• **Work item**
Set down the listing below again, exactly as written.

= Beginning of Section =

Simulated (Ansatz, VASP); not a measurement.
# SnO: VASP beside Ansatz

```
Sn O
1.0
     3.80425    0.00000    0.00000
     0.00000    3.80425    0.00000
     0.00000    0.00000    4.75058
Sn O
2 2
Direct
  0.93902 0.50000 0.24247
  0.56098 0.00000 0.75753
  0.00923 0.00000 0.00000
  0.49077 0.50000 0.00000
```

= End of Section =

• **Answer box**
Simulated (Ansatz, VASP); not a measurement.
# SnO: VASP beside Ansatz

```
Sn O
1.0
     3.80425    0.00000    0.00000
     0.00000    3.80425    0.00000
     0.00000    0.00000    4.75058
Sn O
2 2
Direct
  0.93902 0.50000 0.24247
  0.56098 0.00000 0.75753
  0.00923 0.00000 0.00000
  0.49077 0.50000 0.00000
```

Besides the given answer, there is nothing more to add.